= = = =
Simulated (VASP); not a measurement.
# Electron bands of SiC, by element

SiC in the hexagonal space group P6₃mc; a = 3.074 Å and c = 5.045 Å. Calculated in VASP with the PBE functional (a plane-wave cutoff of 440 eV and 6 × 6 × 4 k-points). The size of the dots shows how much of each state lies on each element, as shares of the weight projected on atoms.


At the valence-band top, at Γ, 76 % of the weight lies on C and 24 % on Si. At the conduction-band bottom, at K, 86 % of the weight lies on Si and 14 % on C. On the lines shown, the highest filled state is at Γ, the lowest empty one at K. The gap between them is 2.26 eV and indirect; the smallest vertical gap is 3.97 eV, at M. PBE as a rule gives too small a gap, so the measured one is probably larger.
= = = =

Action item: When the line with "# Electron bands of SiC, by element" is reached in the data above, start copying there, and copy each line exactly until the line with "SiC in the hexagonal" has been copied; copy nothing else.

Exercise answer:
# Electron bands of SiC, by element

SiC in the hexagonal space group P6₃mc; a = 3.074 Å and c = 5.045 Å. Calculated in VASP with the PBE functional (a plane-wave cutoff of 440 eV and 6 × 6 × 4 k-points). The size of the dots shows how much of each state lies on each element, as shares of the weight projected on atoms.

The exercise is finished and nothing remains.